Look for the line that has "- -0.0139, x C2H: 3.42e-8" in the material below; please repeat it and every line after it, exactly, up to and including the line that has "- 0.0278, x C2H: 4.20e-6", and nothing else.

Material provided »
********

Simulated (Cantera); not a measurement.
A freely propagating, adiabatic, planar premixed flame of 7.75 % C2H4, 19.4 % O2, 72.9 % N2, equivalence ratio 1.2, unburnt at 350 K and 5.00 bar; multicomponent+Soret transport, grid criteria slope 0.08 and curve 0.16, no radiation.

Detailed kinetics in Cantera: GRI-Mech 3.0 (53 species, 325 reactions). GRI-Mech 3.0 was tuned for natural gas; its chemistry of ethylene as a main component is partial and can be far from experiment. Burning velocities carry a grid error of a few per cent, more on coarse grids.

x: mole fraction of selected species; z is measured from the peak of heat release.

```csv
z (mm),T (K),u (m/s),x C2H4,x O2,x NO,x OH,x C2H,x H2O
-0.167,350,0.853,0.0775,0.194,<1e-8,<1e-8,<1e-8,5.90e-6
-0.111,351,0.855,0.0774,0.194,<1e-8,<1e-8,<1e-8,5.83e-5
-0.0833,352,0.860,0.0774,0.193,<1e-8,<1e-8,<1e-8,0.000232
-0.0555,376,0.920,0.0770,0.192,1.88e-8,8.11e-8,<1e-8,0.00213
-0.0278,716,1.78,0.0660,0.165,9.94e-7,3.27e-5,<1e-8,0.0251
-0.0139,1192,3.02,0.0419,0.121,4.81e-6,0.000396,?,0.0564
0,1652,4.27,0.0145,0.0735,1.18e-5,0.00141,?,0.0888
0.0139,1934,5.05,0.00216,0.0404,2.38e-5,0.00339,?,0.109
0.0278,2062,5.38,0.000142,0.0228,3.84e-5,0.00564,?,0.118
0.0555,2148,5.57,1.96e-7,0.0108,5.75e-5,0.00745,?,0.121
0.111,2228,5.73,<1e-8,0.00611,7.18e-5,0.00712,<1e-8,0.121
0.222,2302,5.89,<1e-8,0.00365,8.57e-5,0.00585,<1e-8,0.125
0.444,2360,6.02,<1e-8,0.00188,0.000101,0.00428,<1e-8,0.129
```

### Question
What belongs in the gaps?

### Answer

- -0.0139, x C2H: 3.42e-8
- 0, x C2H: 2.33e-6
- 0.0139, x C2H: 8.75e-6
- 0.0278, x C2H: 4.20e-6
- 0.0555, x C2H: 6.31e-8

********

Exercise response »
- -0.0139, x C2H: 3.42e-8
- 0, x C2H: 2.33e-6
- 0.0139, x C2H: 8.75e-6
- 0.0278, x C2H: 4.20e-6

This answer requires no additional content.